**ASSIGNMENT**
Beginning at the top of the data below, write out every line exactly until you reach the line with "The parent structure", and include that line.

**RAW DATA**
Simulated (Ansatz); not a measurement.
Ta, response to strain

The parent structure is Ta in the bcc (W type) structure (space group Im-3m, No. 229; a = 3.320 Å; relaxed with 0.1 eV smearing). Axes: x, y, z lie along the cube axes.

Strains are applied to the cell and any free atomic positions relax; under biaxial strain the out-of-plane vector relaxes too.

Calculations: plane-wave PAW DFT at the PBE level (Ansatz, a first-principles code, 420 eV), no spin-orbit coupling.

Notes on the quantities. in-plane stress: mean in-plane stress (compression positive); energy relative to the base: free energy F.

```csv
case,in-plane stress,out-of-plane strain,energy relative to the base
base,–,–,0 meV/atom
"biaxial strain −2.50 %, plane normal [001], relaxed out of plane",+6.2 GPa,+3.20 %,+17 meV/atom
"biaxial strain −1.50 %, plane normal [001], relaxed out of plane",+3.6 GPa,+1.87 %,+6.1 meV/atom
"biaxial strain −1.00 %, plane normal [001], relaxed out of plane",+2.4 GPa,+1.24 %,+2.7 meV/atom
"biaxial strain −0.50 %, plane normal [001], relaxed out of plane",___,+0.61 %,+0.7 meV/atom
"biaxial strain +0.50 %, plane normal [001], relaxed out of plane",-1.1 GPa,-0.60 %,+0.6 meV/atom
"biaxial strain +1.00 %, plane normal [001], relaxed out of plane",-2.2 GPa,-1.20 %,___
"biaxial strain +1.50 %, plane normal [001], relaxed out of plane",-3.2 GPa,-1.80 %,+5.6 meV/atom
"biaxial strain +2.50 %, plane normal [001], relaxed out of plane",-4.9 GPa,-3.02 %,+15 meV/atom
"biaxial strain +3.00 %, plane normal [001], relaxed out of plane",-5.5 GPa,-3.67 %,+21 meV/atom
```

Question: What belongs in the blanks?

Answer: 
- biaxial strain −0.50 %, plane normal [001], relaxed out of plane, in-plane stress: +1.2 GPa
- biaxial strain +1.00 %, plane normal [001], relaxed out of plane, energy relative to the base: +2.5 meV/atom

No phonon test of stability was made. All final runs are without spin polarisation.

**YOUR RESPONSE**
Simulated (Ansatz); not a measurement.
Ta, response to strain

The parent structure is Ta in the bcc (W type) structure (space group Im-3m, No. 229; a = 3.320 Å; relaxed with 0.1 eV smearing). Axes: x, y, z lie along the cube axes.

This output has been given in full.